Every line of the data must appear again in the answer, exactly as written.

# # #

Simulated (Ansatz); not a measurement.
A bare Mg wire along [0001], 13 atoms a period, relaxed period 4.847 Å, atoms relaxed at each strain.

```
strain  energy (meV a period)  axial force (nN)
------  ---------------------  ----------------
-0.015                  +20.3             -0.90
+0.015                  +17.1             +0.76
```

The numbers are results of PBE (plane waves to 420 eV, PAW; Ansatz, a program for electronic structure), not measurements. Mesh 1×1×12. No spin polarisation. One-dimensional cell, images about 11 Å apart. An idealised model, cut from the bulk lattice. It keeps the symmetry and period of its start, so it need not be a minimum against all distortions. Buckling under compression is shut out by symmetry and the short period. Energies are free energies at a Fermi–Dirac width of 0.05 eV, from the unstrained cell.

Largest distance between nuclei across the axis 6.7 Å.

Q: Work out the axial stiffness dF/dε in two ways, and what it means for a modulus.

# # #

* **Task response**
Simulated (Ansatz); not a measurement.
A bare Mg wire along [0001], 13 atoms a period, relaxed period 4.847 Å, atoms relaxed at each strain.

```
strain  energy (meV a period)  axial force (nN)
------  ---------------------  ----------------
-0.015                  +20.3             -0.90
+0.015                  +17.1             +0.76
```

The numbers are results of PBE (plane waves to 420 eV, PAW; Ansatz, a program for electronic structure), not measurements. Mesh 1×1×12. No spin polarisation. One-dimensional cell, images about 11 Å apart. An idealised model, cut from the bulk lattice. It keeps the symmetry and period of its start, so it need not be a minimum against all distortions. Buckling under compression is shut out by symmetry and the short period. Energies are free energies at a Fermi–Dirac width of 0.05 eV, from the unstrained cell.

Largest distance between nuclei across the axis 6.7 Å.

Q: Work out the axial stiffness dF/dε in two ways, and what it means for a modulus.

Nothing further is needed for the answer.